ACTIVITY: Here is the task for the records below: repeat exactly the lines from the one with "The unchanged cell" to the one with "Q: With this change (atom", both included, and nothing else.

**** MATERIAL SUPPLIED

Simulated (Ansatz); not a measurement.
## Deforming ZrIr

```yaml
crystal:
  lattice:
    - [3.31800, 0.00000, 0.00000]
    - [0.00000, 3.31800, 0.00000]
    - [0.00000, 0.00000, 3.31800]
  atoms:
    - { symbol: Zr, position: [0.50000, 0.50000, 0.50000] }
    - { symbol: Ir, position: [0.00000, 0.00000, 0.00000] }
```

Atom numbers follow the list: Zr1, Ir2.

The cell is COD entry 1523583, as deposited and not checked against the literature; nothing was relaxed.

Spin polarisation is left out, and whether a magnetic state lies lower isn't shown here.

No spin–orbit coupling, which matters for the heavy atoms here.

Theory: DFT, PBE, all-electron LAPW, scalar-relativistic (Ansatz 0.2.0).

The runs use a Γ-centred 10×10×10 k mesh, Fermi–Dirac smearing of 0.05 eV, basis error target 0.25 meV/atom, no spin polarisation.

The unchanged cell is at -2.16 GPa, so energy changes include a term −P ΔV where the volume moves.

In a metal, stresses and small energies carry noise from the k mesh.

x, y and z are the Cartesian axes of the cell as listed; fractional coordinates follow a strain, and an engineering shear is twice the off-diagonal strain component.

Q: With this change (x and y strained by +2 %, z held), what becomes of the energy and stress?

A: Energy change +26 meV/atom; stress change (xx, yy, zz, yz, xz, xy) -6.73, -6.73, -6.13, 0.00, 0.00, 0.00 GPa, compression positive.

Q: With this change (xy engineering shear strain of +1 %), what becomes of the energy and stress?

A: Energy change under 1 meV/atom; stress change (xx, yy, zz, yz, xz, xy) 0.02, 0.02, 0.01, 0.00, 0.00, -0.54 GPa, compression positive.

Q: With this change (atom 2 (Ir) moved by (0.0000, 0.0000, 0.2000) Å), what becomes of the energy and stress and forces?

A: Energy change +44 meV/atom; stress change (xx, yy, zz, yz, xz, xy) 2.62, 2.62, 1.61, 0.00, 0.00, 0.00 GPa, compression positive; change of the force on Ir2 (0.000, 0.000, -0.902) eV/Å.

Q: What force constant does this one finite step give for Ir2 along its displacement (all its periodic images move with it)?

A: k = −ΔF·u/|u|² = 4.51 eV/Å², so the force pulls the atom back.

********

TASK RESULT:
The unchanged cell is at -2.16 GPa, so energy changes include a term −P ΔV where the volume moves.

In a metal, stresses and small energies carry noise from the k mesh.

x, y and z are the Cartesian axes of the cell as listed; fractional coordinates follow a strain, and an engineering shear is twice the off-diagonal strain component.

Q: With this change (x and y strained by +2 %, z held), what becomes of the energy and stress?

A: Energy change +26 meV/atom; stress change (xx, yy, zz, yz, xz, xy) -6.73, -6.73, -6.13, 0.00, 0.00, 0.00 GPa, compression positive.

Q: With this change (xy engineering shear strain of +1 %), what becomes of the energy and stress?

A: Energy change under 1 meV/atom; stress change (xx, yy, zz, yz, xz, xy) 0.02, 0.02, 0.01, 0.00, 0.00, -0.54 GPa, compression positive.

Q: With this change (atom 2 (Ir) moved by (0.0000, 0.0000, 0.2000) Å), what becomes of the energy and stress and forces?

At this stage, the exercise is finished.